- _Assignment_
Return only the stretch of the material below that begins with the line containing "Answer. H5; the" and ends with the line containing "Which two atoms are farthest apart in space?", exactly; both of those lines belong to it.

========================================================================

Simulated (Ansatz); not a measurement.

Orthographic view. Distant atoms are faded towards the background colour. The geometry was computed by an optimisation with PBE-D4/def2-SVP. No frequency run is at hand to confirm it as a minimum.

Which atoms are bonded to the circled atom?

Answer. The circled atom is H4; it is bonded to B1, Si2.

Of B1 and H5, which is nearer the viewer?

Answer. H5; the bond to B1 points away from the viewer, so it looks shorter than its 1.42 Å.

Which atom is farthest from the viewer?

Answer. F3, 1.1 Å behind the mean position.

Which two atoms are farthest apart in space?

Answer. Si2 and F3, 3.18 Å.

========================================================================

- _Written response_
Answer. H5; the bond to B1 points away from the viewer, so it looks shorter than its 1.42 Å.

Which atom is farthest from the viewer?

Answer. F3, 1.1 Å behind the mean position.

Which two atoms are farthest apart in space?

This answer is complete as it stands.